#### [WORK INSTRUCTION]
Restate word for word the lines of the entries below, starting with the line that holds "0.000 | 0.000 |" and ending with the line that holds "The run itself", and no others.

== == ==

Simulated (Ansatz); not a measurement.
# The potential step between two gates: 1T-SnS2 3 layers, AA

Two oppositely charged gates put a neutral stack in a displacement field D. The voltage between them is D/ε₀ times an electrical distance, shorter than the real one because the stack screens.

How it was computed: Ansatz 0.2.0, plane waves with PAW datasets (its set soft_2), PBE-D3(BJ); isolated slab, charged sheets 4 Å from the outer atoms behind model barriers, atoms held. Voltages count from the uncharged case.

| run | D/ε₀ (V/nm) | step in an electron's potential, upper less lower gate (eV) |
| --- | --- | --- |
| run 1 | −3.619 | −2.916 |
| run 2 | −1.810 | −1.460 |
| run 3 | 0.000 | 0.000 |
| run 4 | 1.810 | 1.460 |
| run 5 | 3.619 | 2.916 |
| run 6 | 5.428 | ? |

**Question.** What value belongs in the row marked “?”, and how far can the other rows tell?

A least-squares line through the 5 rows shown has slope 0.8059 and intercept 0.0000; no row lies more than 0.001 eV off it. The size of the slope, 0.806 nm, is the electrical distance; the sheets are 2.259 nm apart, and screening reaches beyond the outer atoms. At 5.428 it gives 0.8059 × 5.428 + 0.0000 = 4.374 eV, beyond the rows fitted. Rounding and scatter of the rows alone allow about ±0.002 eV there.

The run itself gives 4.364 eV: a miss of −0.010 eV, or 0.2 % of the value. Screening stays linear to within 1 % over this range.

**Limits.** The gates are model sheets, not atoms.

== == ==

#### [TASK RESULT]
| run 3 | 0.000 | 0.000 |
| run 4 | 1.810 | 1.460 |
| run 5 | 3.619 | 2.916 |
| run 6 | 5.428 | ? |

**Question.** What value belongs in the row marked “?”, and how far can the other rows tell?

A least-squares line through the 5 rows shown has slope 0.8059 and intercept 0.0000; no row lies more than 0.001 eV off it. The size of the slope, 0.806 nm, is the electrical distance; the sheets are 2.259 nm apart, and screening reaches beyond the outer atoms. At 5.428 it gives 0.8059 × 5.428 + 0.0000 = 4.374 eV, beyond the rows fitted. Rounding and scatter of the rows alone allow about ±0.002 eV there.

The run itself gives 4.364 eV: a miss of −0.010 eV, or 0.2 % of the value. Screening stays linear to within 1 % over this range.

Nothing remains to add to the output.